● Work item
Starting with the line containing "Computed values are" and going on through the line containing "A start named", return the lines of the data below exactly, and only those.

● Material provided
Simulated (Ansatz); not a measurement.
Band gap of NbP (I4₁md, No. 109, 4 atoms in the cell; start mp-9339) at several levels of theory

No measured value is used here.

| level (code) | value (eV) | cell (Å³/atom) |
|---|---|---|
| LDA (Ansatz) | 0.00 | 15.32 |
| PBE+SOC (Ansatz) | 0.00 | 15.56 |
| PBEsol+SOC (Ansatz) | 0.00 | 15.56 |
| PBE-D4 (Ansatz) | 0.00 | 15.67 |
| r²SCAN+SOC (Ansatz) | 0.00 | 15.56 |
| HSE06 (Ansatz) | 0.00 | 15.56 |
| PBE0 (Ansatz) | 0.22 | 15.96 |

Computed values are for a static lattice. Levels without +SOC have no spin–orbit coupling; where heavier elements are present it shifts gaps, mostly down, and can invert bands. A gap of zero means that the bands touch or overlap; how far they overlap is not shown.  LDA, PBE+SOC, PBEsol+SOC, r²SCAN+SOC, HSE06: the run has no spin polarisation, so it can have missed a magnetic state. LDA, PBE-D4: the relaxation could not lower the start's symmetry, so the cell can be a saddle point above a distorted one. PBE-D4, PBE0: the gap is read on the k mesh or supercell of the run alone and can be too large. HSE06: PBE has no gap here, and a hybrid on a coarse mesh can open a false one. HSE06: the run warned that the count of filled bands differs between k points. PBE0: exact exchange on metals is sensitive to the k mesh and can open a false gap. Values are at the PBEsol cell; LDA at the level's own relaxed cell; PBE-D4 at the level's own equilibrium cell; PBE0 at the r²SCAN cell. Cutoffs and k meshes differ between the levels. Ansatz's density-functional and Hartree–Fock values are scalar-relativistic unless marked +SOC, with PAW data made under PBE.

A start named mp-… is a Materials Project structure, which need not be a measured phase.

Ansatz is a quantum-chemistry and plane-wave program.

● Task output
Computed values are for a static lattice. Levels without +SOC have no spin–orbit coupling; where heavier elements are present it shifts gaps, mostly down, and can invert bands. A gap of zero means that the bands touch or overlap; how far they overlap is not shown.  LDA, PBE+SOC, PBEsol+SOC, r²SCAN+SOC, HSE06: the run has no spin polarisation, so it can have missed a magnetic state. LDA, PBE-D4: the relaxation could not lower the start's symmetry, so the cell can be a saddle point above a distorted one. PBE-D4, PBE0: the gap is read on the k mesh or supercell of the run alone and can be too large. HSE06: PBE has no gap here, and a hybrid on a coarse mesh can open a false one. HSE06: the run warned that the count of filled bands differs between k points. PBE0: exact exchange on metals is sensitive to the k mesh and can open a false gap. Values are at the PBEsol cell; LDA at the level's own relaxed cell; PBE-D4 at the level's own equilibrium cell; PBE0 at the r²SCAN cell. Cutoffs and k meshes differ between the levels. Ansatz's density-functional and Hartree–Fock values are scalar-relativistic unless marked +SOC, with PAW data made under PBE.

A start named mp-… is a Materials Project structure, which need not be a measured phase.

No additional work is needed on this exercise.